• _WORK REQUEST_
Give again, exactly as written, each line of the material below starting at the line that contains "# 1 C2H2 + 6" and ending at the line that contains "## 4. Run 1". Both ends count, and no other line does.

• _RECORDED DATA_
'''

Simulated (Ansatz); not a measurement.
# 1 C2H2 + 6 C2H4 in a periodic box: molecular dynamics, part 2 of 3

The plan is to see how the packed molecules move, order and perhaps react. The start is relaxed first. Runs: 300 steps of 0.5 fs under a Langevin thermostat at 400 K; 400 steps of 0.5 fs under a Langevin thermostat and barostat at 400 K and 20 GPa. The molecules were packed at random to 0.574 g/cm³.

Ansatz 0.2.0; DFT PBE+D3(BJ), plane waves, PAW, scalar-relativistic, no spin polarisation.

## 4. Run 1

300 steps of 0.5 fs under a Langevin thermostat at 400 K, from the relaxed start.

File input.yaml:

'''

• _EXERCISE SOLUTION_
# 1 C2H2 + 6 C2H4 in a periodic box: molecular dynamics, part 2 of 3

The plan is to see how the packed molecules move, order and perhaps react. The start is relaxed first. Runs: 300 steps of 0.5 fs under a Langevin thermostat at 400 K; 400 steps of 0.5 fs under a Langevin thermostat and barostat at 400 K and 20 GPa. The molecules were packed at random to 0.574 g/cm³.

Ansatz 0.2.0; DFT PBE+D3(BJ), plane waves, PAW, scalar-relativistic, no spin polarisation.

## 4. Run 1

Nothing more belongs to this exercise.